TASK ITEM:
Transcribe exactly the first line of the listing below and each line that follows it, ending with the line that contains "- Total spin moment of the cell: about 1.0 μB", and omit the remainder.

▼

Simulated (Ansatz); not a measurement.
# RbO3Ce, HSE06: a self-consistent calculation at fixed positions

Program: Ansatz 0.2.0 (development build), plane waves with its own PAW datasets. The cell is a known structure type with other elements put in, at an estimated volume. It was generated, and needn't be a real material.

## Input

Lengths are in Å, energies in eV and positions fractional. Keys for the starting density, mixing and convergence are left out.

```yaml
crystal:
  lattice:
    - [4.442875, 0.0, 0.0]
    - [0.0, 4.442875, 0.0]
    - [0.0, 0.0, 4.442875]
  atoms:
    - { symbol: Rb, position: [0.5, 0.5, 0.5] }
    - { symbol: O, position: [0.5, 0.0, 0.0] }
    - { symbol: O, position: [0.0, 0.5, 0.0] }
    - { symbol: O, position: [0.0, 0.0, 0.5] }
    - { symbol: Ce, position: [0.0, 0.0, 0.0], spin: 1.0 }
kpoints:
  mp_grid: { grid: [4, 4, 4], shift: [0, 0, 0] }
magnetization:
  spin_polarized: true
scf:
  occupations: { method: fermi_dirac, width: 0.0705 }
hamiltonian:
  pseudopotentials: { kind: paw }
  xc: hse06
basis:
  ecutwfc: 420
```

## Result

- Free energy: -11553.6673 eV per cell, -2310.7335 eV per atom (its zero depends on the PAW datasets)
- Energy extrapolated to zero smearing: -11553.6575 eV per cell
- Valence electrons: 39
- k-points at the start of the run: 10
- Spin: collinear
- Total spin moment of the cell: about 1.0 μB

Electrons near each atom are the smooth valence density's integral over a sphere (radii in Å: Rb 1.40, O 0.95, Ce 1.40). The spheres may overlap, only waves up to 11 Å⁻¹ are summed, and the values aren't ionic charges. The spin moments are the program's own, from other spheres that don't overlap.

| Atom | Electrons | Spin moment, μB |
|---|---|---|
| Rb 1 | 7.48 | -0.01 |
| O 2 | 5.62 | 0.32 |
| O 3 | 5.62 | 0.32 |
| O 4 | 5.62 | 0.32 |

▲

TASK OUTPUT:
Simulated (Ansatz); not a measurement.
# RbO3Ce, HSE06: a self-consistent calculation at fixed positions

Program: Ansatz 0.2.0 (development build), plane waves with its own PAW datasets. The cell is a known structure type with other elements put in, at an estimated volume. It was generated, and needn't be a real material.

## Input

Lengths are in Å, energies in eV and positions fractional. Keys for the starting density, mixing and convergence are left out.

```yaml
crystal:
  lattice:
    - [4.442875, 0.0, 0.0]
    - [0.0, 4.442875, 0.0]
    - [0.0, 0.0, 4.442875]
  atoms:
    - { symbol: Rb, position: [0.5, 0.5, 0.5] }
    - { symbol: O, position: [0.5, 0.0, 0.0] }
    - { symbol: O, position: [0.0, 0.5, 0.0] }
    - { symbol: O, position: [0.0, 0.0, 0.5] }
    - { symbol: Ce, position: [0.0, 0.0, 0.0], spin: 1.0 }
kpoints:
  mp_grid: { grid: [4, 4, 4], shift: [0, 0, 0] }
magnetization:
  spin_polarized: true
scf:
  occupations: { method: fermi_dirac, width: 0.0705 }
hamiltonian:
  pseudopotentials: { kind: paw }
  xc: hse06
basis:
  ecutwfc: 420
```

## Result

- Free energy: -11553.6673 eV per cell, -2310.7335 eV per atom (its zero depends on the PAW datasets)
- Energy extrapolated to zero smearing: -11553.6575 eV per cell
- Valence electrons: 39
- k-points at the start of the run: 10
- Spin: collinear
- Total spin moment of the cell: about 1.0 μB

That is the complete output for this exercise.